Retype verbatim the lines of the listing, from the very first through the line with "# Mn4F4Ho4, a".

[Opening THE DATA section]

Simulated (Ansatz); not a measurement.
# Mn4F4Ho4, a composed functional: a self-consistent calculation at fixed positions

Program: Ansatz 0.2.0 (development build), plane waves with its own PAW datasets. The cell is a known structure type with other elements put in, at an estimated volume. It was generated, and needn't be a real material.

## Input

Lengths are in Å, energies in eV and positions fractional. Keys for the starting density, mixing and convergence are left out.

[Closing THE DATA section]

TASK OUTPUT ->
Simulated (Ansatz); not a measurement.
# Mn4F4Ho4, a composed functional: a self-consistent calculation at fixed positions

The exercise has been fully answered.